——
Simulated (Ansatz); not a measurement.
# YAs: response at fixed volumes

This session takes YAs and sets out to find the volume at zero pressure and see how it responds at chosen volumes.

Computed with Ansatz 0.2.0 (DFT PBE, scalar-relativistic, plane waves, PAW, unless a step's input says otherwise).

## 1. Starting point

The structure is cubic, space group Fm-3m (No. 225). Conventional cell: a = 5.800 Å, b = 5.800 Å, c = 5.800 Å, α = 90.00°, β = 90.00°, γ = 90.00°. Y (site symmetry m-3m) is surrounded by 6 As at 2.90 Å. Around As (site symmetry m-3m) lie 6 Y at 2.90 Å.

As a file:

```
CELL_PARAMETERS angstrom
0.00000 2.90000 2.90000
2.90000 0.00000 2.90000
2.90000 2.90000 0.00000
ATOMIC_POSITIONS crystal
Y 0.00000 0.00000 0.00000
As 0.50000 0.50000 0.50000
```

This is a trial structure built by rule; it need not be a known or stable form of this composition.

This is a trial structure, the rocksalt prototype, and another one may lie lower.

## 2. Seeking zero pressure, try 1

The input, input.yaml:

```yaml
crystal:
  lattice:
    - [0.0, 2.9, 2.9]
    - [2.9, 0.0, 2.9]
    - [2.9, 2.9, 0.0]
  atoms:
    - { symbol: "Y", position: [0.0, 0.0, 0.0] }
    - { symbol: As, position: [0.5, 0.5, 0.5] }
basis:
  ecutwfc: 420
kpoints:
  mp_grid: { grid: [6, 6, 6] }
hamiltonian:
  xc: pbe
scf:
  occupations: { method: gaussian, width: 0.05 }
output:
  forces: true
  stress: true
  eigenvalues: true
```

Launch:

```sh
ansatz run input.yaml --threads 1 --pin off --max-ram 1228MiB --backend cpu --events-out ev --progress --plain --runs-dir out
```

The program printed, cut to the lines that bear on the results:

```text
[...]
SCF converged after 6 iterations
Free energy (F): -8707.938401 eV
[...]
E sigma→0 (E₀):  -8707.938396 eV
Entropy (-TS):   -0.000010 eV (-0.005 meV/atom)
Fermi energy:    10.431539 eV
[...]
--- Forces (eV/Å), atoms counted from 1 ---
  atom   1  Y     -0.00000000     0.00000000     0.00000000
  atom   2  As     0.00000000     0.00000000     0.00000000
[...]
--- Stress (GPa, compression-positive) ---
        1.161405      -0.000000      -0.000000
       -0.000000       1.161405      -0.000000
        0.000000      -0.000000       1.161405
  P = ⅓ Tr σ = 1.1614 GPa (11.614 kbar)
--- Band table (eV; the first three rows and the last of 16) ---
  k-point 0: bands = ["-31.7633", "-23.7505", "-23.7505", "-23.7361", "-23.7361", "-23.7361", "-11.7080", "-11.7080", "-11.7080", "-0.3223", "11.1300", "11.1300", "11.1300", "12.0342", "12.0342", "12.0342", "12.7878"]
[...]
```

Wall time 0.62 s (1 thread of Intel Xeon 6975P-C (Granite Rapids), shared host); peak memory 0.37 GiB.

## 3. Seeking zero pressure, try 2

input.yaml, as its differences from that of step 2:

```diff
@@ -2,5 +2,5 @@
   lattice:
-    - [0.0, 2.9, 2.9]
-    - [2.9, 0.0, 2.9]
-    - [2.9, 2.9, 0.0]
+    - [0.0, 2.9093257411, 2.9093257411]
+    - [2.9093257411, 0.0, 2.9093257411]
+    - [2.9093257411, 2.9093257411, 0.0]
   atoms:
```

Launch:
——

* [EXERCISE] Write out a verbatim copy of the data, beginning with its first line and ending with the line that contains "## 1. Starting point".

* [TASK SOLUTION]
Simulated (Ansatz); not a measurement.
# YAs: response at fixed volumes

This session takes YAs and sets out to find the volume at zero pressure and see how it responds at chosen volumes.

Computed with Ansatz 0.2.0 (DFT PBE, scalar-relativistic, plane waves, PAW, unless a step's input says otherwise).

## 1. Starting point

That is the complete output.